Below are the entries; give again exactly the lines from the one mentioning "# Ru16CO: one change and its effect" through the one mentioning "The structure as", inclusive.

[Data]
────

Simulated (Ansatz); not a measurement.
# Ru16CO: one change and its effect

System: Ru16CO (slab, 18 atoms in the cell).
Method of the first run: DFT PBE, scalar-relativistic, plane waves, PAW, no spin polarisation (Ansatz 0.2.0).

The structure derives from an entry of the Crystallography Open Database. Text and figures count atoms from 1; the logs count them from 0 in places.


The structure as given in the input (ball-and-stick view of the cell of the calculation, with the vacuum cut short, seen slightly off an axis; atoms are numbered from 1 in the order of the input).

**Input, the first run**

────

[Your response]
# Ru16CO: one change and its effect

System: Ru16CO (slab, 18 atoms in the cell).
Method of the first run: DFT PBE, scalar-relativistic, plane waves, PAW, no spin polarisation (Ansatz 0.2.0).

The structure derives from an entry of the Crystallography Open Database. Text and figures count atoms from 1; the logs count them from 0 in places.


The structure as given in the input (ball-and-stick view of the cell of the calculation, with the vacuum cut short, seen slightly off an axis; atoms are numbered from 1 in the order of the input).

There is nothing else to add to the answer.